─── Information ───

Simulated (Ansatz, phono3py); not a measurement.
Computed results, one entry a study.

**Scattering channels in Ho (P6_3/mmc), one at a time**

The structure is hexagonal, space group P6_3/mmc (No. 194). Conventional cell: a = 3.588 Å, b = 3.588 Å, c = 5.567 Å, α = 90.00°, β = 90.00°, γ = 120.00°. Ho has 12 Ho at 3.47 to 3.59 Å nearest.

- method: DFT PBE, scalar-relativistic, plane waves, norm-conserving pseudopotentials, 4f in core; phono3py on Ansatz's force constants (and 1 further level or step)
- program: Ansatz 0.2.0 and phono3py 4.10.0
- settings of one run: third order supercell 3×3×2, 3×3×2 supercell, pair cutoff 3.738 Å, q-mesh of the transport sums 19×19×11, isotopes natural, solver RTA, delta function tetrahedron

───

The records above are to be printed out again exactly, without omission.

Simulated (Ansatz, phono3py); not a measurement.
Computed results, one entry a study.

**Scattering channels in Ho (P6_3/mmc), one at a time**

The structure is hexagonal, space group P6_3/mmc (No. 194). Conventional cell: a = 3.588 Å, b = 3.588 Å, c = 5.567 Å, α = 90.00°, β = 90.00°, γ = 120.00°. Ho has 12 Ho at 3.47 to 3.59 Å nearest.

- method: DFT PBE, scalar-relativistic, plane waves, norm-conserving pseudopotentials, 4f in core; phono3py on Ansatz's force constants (and 1 further level or step)
- program: Ansatz 0.2.0 and phono3py 4.10.0
- settings of one run: third order supercell 3×3×2, 3×3×2 supercell, pair cutoff 3.738 Å, q-mesh of the transport sums 19×19×11, isotopes natural, solver RTA, delta function tetrahedron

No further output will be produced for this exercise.